▶ **Required action**: Nothing may be changed. Give the entries below again exactly.

***** Extracted material *****
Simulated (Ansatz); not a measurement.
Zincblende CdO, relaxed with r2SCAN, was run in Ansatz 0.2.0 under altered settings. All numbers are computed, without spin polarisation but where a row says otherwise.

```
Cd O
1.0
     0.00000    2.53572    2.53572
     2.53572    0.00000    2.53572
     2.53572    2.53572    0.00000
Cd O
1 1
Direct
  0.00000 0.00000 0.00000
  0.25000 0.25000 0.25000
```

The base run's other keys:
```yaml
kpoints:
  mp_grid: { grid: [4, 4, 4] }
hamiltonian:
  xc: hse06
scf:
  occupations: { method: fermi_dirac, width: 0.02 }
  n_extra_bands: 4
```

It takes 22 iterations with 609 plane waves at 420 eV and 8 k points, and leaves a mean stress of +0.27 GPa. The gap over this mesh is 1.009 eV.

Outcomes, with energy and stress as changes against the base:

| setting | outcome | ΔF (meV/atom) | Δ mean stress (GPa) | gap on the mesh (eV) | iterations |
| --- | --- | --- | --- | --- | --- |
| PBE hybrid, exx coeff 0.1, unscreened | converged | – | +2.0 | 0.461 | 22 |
*****

▶ **Problem solution**:
Simulated (Ansatz); not a measurement.
Zincblende CdO, relaxed with r2SCAN, was run in Ansatz 0.2.0 under altered settings. All numbers are computed, without spin polarisation but where a row says otherwise.

```
Cd O
1.0
     0.00000    2.53572    2.53572
     2.53572    0.00000    2.53572
     2.53572    2.53572    0.00000
Cd O
1 1
Direct
  0.00000 0.00000 0.00000
  0.25000 0.25000 0.25000
```

The base run's other keys:
```yaml
kpoints:
  mp_grid: { grid: [4, 4, 4] }
hamiltonian:
  xc: hse06
scf:
  occupations: { method: fermi_dirac, width: 0.02 }
  n_extra_bands: 4
```

It takes 22 iterations with 609 plane waves at 420 eV and 8 k points, and leaves a mean stress of +0.27 GPa. The gap over this mesh is 1.009 eV.

Outcomes, with energy and stress as changes against the base:

| setting | outcome | ΔF (meV/atom) | Δ mean stress (GPa) | gap on the mesh (eV) | iterations |
| --- | --- | --- | --- | --- | --- |
| PBE hybrid, exx coeff 0.1, unscreened | converged | – | +2.0 | 0.461 | 22 |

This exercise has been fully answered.